**Dataset records**:
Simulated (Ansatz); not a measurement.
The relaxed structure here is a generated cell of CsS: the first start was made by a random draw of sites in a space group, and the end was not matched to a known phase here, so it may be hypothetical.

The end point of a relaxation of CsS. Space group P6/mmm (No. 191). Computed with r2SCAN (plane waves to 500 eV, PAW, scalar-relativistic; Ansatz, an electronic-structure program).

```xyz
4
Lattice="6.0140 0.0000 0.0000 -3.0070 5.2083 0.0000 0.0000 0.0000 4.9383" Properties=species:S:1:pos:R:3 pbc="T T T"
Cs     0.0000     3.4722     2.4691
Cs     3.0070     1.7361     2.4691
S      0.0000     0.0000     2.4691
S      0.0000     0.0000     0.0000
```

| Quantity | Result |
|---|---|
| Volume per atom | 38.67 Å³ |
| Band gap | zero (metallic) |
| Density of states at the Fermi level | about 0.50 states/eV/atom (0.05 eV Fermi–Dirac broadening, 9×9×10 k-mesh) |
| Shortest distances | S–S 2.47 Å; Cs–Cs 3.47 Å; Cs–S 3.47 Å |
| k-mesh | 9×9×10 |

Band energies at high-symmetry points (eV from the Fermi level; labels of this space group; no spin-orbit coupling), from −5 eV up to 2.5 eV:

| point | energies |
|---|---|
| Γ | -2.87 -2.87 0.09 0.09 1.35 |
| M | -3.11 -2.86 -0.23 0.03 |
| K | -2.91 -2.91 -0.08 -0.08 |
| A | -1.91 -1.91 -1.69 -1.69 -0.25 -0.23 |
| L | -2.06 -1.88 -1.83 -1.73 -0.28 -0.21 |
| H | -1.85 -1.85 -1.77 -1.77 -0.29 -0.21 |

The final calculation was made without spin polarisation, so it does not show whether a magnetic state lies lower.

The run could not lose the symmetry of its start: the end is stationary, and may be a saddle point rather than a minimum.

**Requirement**: Reproduce the material above exactly, beginning at its first line and ending with the line that holds "-0.28 -0.21 |". Include nothing else.

**Worked solution**:
Simulated (Ansatz); not a measurement.
The relaxed structure here is a generated cell of CsS: the first start was made by a random draw of sites in a space group, and the end was not matched to a known phase here, so it may be hypothetical.

The end point of a relaxation of CsS. Space group P6/mmm (No. 191). Computed with r2SCAN (plane waves to 500 eV, PAW, scalar-relativistic; Ansatz, an electronic-structure program).

```xyz
4
Lattice="6.0140 0.0000 0.0000 -3.0070 5.2083 0.0000 0.0000 0.0000 4.9383" Properties=species:S:1:pos:R:3 pbc="T T T"
Cs     0.0000     3.4722     2.4691
Cs     3.0070     1.7361     2.4691
S      0.0000     0.0000     2.4691
S      0.0000     0.0000     0.0000
```

| Quantity | Result |
|---|---|
| Volume per atom | 38.67 Å³ |
| Band gap | zero (metallic) |
| Density of states at the Fermi level | about 0.50 states/eV/atom (0.05 eV Fermi–Dirac broadening, 9×9×10 k-mesh) |
| Shortest distances | S–S 2.47 Å; Cs–Cs 3.47 Å; Cs–S 3.47 Å |
| k-mesh | 9×9×10 |

Band energies at high-symmetry points (eV from the Fermi level; labels of this space group; no spin-orbit coupling), from −5 eV up to 2.5 eV:

| point | energies |
|---|---|
| Γ | -2.87 -2.87 0.09 0.09 1.35 |
| M | -3.11 -2.86 -0.23 0.03 |
| K | -2.91 -2.91 -0.08 -0.08 |
| A | -1.91 -1.91 -1.69 -1.69 -0.25 -0.23 |
| L | -2.06 -1.88 -1.83 -1.73 -0.28 -0.21 |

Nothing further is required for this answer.